######

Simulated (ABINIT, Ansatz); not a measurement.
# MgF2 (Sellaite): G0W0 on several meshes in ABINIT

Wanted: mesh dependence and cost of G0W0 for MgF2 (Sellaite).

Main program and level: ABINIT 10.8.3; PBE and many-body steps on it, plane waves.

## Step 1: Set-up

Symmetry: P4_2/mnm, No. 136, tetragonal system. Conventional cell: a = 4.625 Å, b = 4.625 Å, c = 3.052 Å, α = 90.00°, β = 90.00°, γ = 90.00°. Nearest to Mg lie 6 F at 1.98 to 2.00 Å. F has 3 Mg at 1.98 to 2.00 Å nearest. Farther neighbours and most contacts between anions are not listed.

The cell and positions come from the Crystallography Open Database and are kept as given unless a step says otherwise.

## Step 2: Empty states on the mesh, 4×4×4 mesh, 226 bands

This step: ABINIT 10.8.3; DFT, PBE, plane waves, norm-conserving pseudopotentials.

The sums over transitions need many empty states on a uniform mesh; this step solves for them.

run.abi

######

__Activity__
Each record above must be transcribed exactly, and none may be skipped.

__Exercise output__
Simulated (ABINIT, Ansatz); not a measurement.
# MgF2 (Sellaite): G0W0 on several meshes in ABINIT

Wanted: mesh dependence and cost of G0W0 for MgF2 (Sellaite).

Main program and level: ABINIT 10.8.3; PBE and many-body steps on it, plane waves.

## Step 1: Set-up

Symmetry: P4_2/mnm, No. 136, tetragonal system. Conventional cell: a = 4.625 Å, b = 4.625 Å, c = 3.052 Å, α = 90.00°, β = 90.00°, γ = 90.00°. Nearest to Mg lie 6 F at 1.98 to 2.00 Å. F has 3 Mg at 1.98 to 2.00 Å nearest. Farther neighbours and most contacts between anions are not listed.

The cell and positions come from the Crystallography Open Database and are kept as given unless a step says otherwise.

## Step 2: Empty states on the mesh, 4×4×4 mesh, 226 bands

This step: ABINIT 10.8.3; DFT, PBE, plane waves, norm-conserving pseudopotentials.

The sums over transitions need many empty states on a uniform mesh; this step solves for them.

run.abi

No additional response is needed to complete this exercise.